Action item: In the data below, find the line that contains "Solution. In one" and the line that contains "The workflow started". Copy both, plus every line between them, exactly.

- - - - -

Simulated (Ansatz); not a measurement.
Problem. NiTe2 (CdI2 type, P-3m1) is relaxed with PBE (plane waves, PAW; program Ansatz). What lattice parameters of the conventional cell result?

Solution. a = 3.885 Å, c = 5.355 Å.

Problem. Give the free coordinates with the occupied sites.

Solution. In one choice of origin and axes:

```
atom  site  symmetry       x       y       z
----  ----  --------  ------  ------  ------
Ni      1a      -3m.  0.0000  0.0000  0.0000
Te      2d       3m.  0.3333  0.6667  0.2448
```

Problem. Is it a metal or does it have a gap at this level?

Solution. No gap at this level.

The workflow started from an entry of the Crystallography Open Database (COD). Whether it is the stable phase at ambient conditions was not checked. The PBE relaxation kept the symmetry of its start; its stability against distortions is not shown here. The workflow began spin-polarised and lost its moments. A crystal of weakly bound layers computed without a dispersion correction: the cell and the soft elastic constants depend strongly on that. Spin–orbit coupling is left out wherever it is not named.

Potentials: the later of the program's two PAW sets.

- - - - -

Exercise answer:
Solution. In one choice of origin and axes:

```
atom  site  symmetry       x       y       z
----  ----  --------  ------  ------  ------
Ni      1a      -3m.  0.0000  0.0000  0.0000
Te      2d       3m.  0.3333  0.6667  0.2448
```

Problem. Is it a metal or does it have a gap at this level?

Solution. No gap at this level.

The workflow started from an entry of the Crystallography Open Database (COD). Whether it is the stable phase at ambient conditions was not checked. The PBE relaxation kept the symmetry of its start; its stability against distortions is not shown here. The workflow began spin-polarised and lost its moments. A crystal of weakly bound layers computed without a dispersion correction: the cell and the soft elastic constants depend strongly on that. Spin–orbit coupling is left out wherever it is not named.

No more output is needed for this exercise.